:: Exercise data ::
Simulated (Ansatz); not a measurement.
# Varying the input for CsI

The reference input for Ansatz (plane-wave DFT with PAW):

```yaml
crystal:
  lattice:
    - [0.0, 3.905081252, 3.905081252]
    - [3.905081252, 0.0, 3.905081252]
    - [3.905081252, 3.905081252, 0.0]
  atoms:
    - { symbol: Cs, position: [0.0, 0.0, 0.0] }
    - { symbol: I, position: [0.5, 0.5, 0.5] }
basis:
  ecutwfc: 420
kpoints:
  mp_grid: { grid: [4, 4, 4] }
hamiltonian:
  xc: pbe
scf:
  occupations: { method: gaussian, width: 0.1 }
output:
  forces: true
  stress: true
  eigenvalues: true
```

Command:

:: Activity ::
Set down every entry again, word for word.

:: Reply ::
Simulated (Ansatz); not a measurement.
# Varying the input for CsI

The reference input for Ansatz (plane-wave DFT with PAW):

```yaml
crystal:
  lattice:
    - [0.0, 3.905081252, 3.905081252]
    - [3.905081252, 0.0, 3.905081252]
    - [3.905081252, 3.905081252, 0.0]
  atoms:
    - { symbol: Cs, position: [0.0, 0.0, 0.0] }
    - { symbol: I, position: [0.5, 0.5, 0.5] }
basis:
  ecutwfc: 420
kpoints:
  mp_grid: { grid: [4, 4, 4] }
hamiltonian:
  xc: pbe
scf:
  occupations: { method: gaussian, width: 0.1 }
output:
  forces: true
  stress: true
  eigenvalues: true
```

Command:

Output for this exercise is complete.